## BRIEF:
From the records below, transcribe only the lines running from the one with "0.994 | 7 | 1.7 s |" through the one with "1.463 | 7 | 4.2 s |". Keep both of those end lines.

## ENTRIES PROVIDED:
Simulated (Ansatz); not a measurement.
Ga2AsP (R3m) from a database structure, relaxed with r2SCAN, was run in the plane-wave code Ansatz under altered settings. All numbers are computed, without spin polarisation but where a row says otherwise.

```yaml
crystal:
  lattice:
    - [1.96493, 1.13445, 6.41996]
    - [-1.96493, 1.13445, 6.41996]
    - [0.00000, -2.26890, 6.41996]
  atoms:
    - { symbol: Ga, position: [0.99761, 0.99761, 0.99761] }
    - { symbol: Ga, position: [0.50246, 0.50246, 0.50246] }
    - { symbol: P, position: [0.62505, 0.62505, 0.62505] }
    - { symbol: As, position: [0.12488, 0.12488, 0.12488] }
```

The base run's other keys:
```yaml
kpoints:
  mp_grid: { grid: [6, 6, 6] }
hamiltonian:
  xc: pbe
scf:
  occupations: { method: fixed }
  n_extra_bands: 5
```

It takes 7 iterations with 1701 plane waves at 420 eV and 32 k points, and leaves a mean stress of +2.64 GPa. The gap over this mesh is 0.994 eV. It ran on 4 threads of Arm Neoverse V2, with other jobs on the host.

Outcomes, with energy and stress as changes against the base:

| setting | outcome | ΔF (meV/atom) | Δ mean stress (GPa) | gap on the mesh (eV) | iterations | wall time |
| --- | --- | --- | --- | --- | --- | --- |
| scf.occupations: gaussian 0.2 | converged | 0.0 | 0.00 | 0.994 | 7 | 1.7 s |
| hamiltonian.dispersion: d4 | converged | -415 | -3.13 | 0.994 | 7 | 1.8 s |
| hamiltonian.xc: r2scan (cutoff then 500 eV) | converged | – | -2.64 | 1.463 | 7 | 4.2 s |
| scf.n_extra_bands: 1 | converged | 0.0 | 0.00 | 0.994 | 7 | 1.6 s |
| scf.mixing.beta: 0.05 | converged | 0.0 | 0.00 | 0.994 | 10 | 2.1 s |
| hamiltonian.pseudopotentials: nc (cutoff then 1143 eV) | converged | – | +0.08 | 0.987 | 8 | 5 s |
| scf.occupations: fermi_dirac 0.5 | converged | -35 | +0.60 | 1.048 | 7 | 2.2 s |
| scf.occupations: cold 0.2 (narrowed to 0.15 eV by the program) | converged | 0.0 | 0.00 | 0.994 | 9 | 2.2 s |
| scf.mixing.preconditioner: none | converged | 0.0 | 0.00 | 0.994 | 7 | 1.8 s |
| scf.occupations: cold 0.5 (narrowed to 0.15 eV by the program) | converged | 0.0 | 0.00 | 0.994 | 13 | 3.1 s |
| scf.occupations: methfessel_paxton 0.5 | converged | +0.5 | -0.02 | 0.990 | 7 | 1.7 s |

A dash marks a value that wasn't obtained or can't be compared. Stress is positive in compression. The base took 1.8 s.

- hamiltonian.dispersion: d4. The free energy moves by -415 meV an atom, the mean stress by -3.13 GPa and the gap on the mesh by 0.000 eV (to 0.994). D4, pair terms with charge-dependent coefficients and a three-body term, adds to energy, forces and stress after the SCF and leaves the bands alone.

## RESPONSE AREA:
| scf.occupations: gaussian 0.2 | converged | 0.0 | 0.00 | 0.994 | 7 | 1.7 s |
| hamiltonian.dispersion: d4 | converged | -415 | -3.13 | 0.994 | 7 | 1.8 s |
| hamiltonian.xc: r2scan (cutoff then 500 eV) | converged | – | -2.64 | 1.463 | 7 | 4.2 s |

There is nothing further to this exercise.